* Extracted material:
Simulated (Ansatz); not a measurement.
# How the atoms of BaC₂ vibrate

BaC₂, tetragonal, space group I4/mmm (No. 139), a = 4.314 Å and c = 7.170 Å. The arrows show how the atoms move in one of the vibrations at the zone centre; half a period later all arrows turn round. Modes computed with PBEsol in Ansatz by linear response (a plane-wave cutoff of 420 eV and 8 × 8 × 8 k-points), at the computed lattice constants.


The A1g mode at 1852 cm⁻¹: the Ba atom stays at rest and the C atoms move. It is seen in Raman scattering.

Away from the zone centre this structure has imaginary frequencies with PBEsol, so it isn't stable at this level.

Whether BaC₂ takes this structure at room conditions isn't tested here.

* Work instruction: Nothing in the listing above may be altered; transcribe all of it.

* Result:
Simulated (Ansatz); not a measurement.
# How the atoms of BaC₂ vibrate

BaC₂, tetragonal, space group I4/mmm (No. 139), a = 4.314 Å and c = 7.170 Å. The arrows show how the atoms move in one of the vibrations at the zone centre; half a period later all arrows turn round. Modes computed with PBEsol in Ansatz by linear response (a plane-wave cutoff of 420 eV and 8 × 8 × 8 k-points), at the computed lattice constants.


The A1g mode at 1852 cm⁻¹: the Ba atom stays at rest and the C atoms move. It is seen in Raman scattering.

Away from the zone centre this structure has imaginary frequencies with PBEsol, so it isn't stable at this level.

Whether BaC₂ takes this structure at room conditions isn't tested here.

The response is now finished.